_Brief:_
Each record below is to be reproduced without any change.

_Records supplied:_
-- Opening Marker --

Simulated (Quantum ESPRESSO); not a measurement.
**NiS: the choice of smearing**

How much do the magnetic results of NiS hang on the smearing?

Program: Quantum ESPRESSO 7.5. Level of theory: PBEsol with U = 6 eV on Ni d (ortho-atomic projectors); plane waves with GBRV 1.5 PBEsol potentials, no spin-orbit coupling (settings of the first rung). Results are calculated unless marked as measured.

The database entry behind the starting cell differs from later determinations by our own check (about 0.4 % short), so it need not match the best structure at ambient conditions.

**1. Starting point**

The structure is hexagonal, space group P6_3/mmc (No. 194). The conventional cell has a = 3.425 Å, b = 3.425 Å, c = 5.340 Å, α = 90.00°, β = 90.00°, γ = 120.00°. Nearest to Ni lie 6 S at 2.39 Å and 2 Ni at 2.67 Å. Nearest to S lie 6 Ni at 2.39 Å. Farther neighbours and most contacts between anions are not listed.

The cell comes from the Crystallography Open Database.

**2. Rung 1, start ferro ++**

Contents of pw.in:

-- Closing Marker --

_Task output:_
Simulated (Quantum ESPRESSO); not a measurement.
**NiS: the choice of smearing**

How much do the magnetic results of NiS hang on the smearing?

Program: Quantum ESPRESSO 7.5. Level of theory: PBEsol with U = 6 eV on Ni d (ortho-atomic projectors); plane waves with GBRV 1.5 PBEsol potentials, no spin-orbit coupling (settings of the first rung). Results are calculated unless marked as measured.

The database entry behind the starting cell differs from later determinations by our own check (about 0.4 % short), so it need not match the best structure at ambient conditions.

**1. Starting point**

The structure is hexagonal, space group P6_3/mmc (No. 194). The conventional cell has a = 3.425 Å, b = 3.425 Å, c = 5.340 Å, α = 90.00°, β = 90.00°, γ = 120.00°. Nearest to Ni lie 6 S at 2.39 Å and 2 Ni at 2.67 Å. Nearest to S lie 6 Ni at 2.39 Å. Farther neighbours and most contacts between anions are not listed.

The cell comes from the Crystallography Open Database.

**2. Rung 1, start ferro ++**

Contents of pw.in:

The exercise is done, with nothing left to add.